# Records supplied
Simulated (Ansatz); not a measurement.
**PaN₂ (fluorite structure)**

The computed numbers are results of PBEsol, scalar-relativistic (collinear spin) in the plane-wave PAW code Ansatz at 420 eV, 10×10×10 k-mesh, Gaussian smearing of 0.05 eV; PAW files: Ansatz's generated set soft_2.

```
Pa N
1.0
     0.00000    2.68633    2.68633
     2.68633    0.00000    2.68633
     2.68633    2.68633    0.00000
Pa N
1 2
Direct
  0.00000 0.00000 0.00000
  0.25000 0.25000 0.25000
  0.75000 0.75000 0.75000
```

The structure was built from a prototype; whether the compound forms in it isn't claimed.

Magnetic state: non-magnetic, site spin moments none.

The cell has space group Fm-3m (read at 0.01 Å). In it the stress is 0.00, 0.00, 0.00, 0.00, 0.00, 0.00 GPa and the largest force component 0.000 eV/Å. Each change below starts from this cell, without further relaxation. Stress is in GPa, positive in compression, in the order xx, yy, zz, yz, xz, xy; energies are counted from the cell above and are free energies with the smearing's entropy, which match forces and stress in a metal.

# Assigned task
Render the whole set of entries again, exactly as given.

# Result
Simulated (Ansatz); not a measurement.
**PaN₂ (fluorite structure)**

The computed numbers are results of PBEsol, scalar-relativistic (collinear spin) in the plane-wave PAW code Ansatz at 420 eV, 10×10×10 k-mesh, Gaussian smearing of 0.05 eV; PAW files: Ansatz's generated set soft_2.

```
Pa N
1.0
     0.00000    2.68633    2.68633
     2.68633    0.00000    2.68633
     2.68633    2.68633    0.00000
Pa N
1 2
Direct
  0.00000 0.00000 0.00000
  0.25000 0.25000 0.25000
  0.75000 0.75000 0.75000
```

The structure was built from a prototype; whether the compound forms in it isn't claimed.

Magnetic state: non-magnetic, site spin moments none.

The cell has space group Fm-3m (read at 0.01 Å). In it the stress is 0.00, 0.00, 0.00, 0.00, 0.00, 0.00 GPa and the largest force component 0.000 eV/Å. Each change below starts from this cell, without further relaxation. Stress is in GPa, positive in compression, in the order xx, yy, zz, yz, xz, xy; energies are counted from the cell above and are free energies with the smearing's entropy, which match forces and stress in a metal.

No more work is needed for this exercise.